Assignment: Set down, exactly as written, every line from the top of the records below to the line containing "Whether the highest", both ends included, and no others.

Dataset extract:
= = =

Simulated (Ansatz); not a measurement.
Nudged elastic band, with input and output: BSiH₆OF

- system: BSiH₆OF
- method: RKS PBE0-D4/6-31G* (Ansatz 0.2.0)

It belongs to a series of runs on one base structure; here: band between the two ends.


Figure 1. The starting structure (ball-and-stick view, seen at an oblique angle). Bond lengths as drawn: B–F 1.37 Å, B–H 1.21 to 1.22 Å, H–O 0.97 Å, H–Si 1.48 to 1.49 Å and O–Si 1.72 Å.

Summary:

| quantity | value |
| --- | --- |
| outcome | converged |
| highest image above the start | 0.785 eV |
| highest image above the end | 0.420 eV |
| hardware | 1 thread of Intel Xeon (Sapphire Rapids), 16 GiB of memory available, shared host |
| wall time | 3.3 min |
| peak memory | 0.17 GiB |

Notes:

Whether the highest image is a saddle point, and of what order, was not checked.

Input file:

= = =

Answer area:
Simulated (Ansatz); not a measurement.
Nudged elastic band, with input and output: BSiH₆OF

- system: BSiH₆OF
- method: RKS PBE0-D4/6-31G* (Ansatz 0.2.0)

It belongs to a series of runs on one base structure; here: band between the two ends.


Figure 1. The starting structure (ball-and-stick view, seen at an oblique angle). Bond lengths as drawn: B–F 1.37 Å, B–H 1.21 to 1.22 Å, H–O 0.97 Å, H–Si 1.48 to 1.49 Å and O–Si 1.72 Å.

Summary:

| quantity | value |
| --- | --- |
| outcome | converged |
| highest image above the start | 0.785 eV |
| highest image above the end | 0.420 eV |
| hardware | 1 thread of Intel Xeon (Sapphire Rapids), 16 GiB of memory available, shared host |
| wall time | 3.3 min |
| peak memory | 0.17 GiB |

Notes:

Whether the highest image is a saddle point, and of what order, was not checked.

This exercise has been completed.